• _Requirement_
When you return the entries, keep every word and mark exactly as it is.

• _Source material_
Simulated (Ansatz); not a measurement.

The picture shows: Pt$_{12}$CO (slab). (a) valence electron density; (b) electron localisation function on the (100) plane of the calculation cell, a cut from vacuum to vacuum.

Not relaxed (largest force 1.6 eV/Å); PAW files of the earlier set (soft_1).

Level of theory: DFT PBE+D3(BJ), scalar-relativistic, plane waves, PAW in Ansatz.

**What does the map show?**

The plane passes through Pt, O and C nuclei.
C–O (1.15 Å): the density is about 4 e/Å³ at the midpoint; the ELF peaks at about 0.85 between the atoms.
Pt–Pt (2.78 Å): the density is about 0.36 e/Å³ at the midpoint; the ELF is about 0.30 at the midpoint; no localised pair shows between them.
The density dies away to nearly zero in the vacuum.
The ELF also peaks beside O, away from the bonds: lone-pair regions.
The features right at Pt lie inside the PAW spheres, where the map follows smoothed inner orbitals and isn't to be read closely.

• _Response_
Simulated (Ansatz); not a measurement.

The picture shows: Pt$_{12}$CO (slab). (a) valence electron density; (b) electron localisation function on the (100) plane of the calculation cell, a cut from vacuum to vacuum.

Not relaxed (largest force 1.6 eV/Å); PAW files of the earlier set (soft_1).

Level of theory: DFT PBE+D3(BJ), scalar-relativistic, plane waves, PAW in Ansatz.

**What does the map show?**

The plane passes through Pt, O and C nuclei.
C–O (1.15 Å): the density is about 4 e/Å³ at the midpoint; the ELF peaks at about 0.85 between the atoms.
Pt–Pt (2.78 Å): the density is about 0.36 e/Å³ at the midpoint; the ELF is about 0.30 at the midpoint; no localised pair shows between them.
The density dies away to nearly zero in the vacuum.
The ELF also peaks beside O, away from the bonds: lone-pair regions.
The features right at Pt lie inside the PAW spheres, where the map follows smoothed inner orbitals and isn't to be read closely.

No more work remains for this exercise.